• [Data under study]
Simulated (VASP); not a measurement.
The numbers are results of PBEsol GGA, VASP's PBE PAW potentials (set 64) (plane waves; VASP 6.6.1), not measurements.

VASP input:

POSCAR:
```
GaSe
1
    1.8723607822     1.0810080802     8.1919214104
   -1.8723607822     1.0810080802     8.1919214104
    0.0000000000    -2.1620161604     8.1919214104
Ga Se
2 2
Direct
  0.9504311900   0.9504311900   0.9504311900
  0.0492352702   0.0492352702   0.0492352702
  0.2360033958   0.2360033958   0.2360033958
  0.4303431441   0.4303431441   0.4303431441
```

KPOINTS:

• [Work task]
The records above should be returned exactly.

• [Response box]
Simulated (VASP); not a measurement.
The numbers are results of PBEsol GGA, VASP's PBE PAW potentials (set 64) (plane waves; VASP 6.6.1), not measurements.

VASP input:

POSCAR:
```
GaSe
1
    1.8723607822     1.0810080802     8.1919214104
   -1.8723607822     1.0810080802     8.1919214104
    0.0000000000    -2.1620161604     8.1919214104
Ga Se
2 2
Direct
  0.9504311900   0.9504311900   0.9504311900
  0.0492352702   0.0492352702   0.0492352702
  0.2360033958   0.2360033958   0.2360033958
  0.4303431441   0.4303431441   0.4303431441
```

KPOINTS:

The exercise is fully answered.